-- Assigned task --
The response should be the lines of the data, starting at the first and ending at the one that contains "# Ag2Te4Ga2F6CdPt, a", copied without change.

#### Record excerpts ####

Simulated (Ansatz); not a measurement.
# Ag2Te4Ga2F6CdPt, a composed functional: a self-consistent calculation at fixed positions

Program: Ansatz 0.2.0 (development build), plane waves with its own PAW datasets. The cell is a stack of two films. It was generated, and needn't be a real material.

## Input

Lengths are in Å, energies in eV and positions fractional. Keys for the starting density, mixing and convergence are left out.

####

-- Response box --
Simulated (Ansatz); not a measurement.
# Ag2Te4Ga2F6CdPt, a composed functional: a self-consistent calculation at fixed positions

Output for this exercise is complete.